WORK TASK -
Transcribe the data exactly.

THE DATA -
__________________________________________________
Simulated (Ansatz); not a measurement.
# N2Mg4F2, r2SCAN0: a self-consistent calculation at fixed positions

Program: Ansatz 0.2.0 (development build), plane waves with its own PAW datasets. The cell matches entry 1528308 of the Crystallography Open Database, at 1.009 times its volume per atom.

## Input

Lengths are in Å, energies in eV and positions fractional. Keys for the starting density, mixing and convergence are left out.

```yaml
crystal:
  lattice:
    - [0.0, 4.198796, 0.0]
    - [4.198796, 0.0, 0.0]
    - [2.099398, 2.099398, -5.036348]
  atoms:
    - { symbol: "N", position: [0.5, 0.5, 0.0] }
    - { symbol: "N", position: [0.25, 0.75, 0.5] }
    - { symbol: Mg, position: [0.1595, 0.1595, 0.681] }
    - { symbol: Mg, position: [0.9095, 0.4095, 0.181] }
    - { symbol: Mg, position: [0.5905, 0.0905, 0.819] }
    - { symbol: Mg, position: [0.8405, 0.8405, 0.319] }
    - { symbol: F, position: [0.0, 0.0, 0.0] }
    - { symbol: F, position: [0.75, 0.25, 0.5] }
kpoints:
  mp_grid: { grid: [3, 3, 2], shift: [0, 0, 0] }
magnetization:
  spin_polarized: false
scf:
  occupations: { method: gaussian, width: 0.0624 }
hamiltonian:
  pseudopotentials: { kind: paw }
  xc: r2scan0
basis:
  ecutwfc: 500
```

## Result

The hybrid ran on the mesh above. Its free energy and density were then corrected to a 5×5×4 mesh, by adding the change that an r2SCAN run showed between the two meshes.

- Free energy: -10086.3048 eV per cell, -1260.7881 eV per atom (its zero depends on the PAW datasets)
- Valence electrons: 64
__________________________________________________

REPLY -
Simulated (Ansatz); not a measurement.
# N2Mg4F2, r2SCAN0: a self-consistent calculation at fixed positions

Program: Ansatz 0.2.0 (development build), plane waves with its own PAW datasets. The cell matches entry 1528308 of the Crystallography Open Database, at 1.009 times its volume per atom.

## Input

Lengths are in Å, energies in eV and positions fractional. Keys for the starting density, mixing and convergence are left out.

```yaml
crystal:
  lattice:
    - [0.0, 4.198796, 0.0]
    - [4.198796, 0.0, 0.0]
    - [2.099398, 2.099398, -5.036348]
  atoms:
    - { symbol: "N", position: [0.5, 0.5, 0.0] }
    - { symbol: "N", position: [0.25, 0.75, 0.5] }
    - { symbol: Mg, position: [0.1595, 0.1595, 0.681] }
    - { symbol: Mg, position: [0.9095, 0.4095, 0.181] }
    - { symbol: Mg, position: [0.5905, 0.0905, 0.819] }
    - { symbol: Mg, position: [0.8405, 0.8405, 0.319] }
    - { symbol: F, position: [0.0, 0.0, 0.0] }
    - { symbol: F, position: [0.75, 0.25, 0.5] }
kpoints:
  mp_grid: { grid: [3, 3, 2], shift: [0, 0, 0] }
magnetization:
  spin_polarized: false
scf:
  occupations: { method: gaussian, width: 0.0624 }
hamiltonian:
  pseudopotentials: { kind: paw }
  xc: r2scan0
basis:
  ecutwfc: 500
```

## Result

The hybrid ran on the mesh above. Its free energy and density were then corrected to a 5×5×4 mesh, by adding the change that an r2SCAN run showed between the two meshes.

- Free energy: -10086.3048 eV per cell, -1260.7881 eV per atom (its zero depends on the PAW datasets)
- Valence electrons: 64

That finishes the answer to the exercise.